....

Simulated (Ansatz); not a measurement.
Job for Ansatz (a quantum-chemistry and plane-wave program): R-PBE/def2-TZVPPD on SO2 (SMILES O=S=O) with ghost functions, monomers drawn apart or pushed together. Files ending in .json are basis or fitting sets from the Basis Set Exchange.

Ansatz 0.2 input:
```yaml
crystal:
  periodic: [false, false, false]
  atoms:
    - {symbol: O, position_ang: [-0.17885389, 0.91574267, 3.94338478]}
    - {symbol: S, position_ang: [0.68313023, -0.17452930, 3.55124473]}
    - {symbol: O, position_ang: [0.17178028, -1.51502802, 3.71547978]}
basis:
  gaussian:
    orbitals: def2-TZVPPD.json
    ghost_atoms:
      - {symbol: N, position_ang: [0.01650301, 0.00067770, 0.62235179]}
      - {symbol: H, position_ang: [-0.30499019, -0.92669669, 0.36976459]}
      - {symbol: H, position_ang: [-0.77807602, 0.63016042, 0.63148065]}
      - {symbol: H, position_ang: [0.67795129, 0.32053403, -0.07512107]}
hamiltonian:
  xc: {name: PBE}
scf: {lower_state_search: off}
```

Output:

....

■ TASK ITEM
Write out the data a second time, exactly the same.

■ TASK SOLUTION
Simulated (Ansatz); not a measurement.
Job for Ansatz (a quantum-chemistry and plane-wave program): R-PBE/def2-TZVPPD on SO2 (SMILES O=S=O) with ghost functions, monomers drawn apart or pushed together. Files ending in .json are basis or fitting sets from the Basis Set Exchange.

Ansatz 0.2 input:
```yaml
crystal:
  periodic: [false, false, false]
  atoms:
    - {symbol: O, position_ang: [-0.17885389, 0.91574267, 3.94338478]}
    - {symbol: S, position_ang: [0.68313023, -0.17452930, 3.55124473]}
    - {symbol: O, position_ang: [0.17178028, -1.51502802, 3.71547978]}
basis:
  gaussian:
    orbitals: def2-TZVPPD.json
    ghost_atoms:
      - {symbol: N, position_ang: [0.01650301, 0.00067770, 0.62235179]}
      - {symbol: H, position_ang: [-0.30499019, -0.92669669, 0.36976459]}
      - {symbol: H, position_ang: [-0.77807602, 0.63016042, 0.63148065]}
      - {symbol: H, position_ang: [0.67795129, 0.32053403, -0.07512107]}
hamiltonian:
  xc: {name: PBE}
scf: {lower_state_search: off}
```

Output:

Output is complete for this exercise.